- [Exercise]
The required output is every line from the beginning of the entries below through the line that includes "Program: Ansatz 0.2.0", copied exactly.

============================================================

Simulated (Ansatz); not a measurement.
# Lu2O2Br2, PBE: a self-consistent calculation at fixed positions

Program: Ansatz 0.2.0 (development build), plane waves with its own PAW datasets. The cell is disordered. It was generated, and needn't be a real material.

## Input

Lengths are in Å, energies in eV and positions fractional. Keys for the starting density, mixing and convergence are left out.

============================================================

- [Solution]
Simulated (Ansatz); not a measurement.
# Lu2O2Br2, PBE: a self-consistent calculation at fixed positions

Program: Ansatz 0.2.0 (development build), plane waves with its own PAW datasets. The cell is disordered. It was generated, and needn't be a real material.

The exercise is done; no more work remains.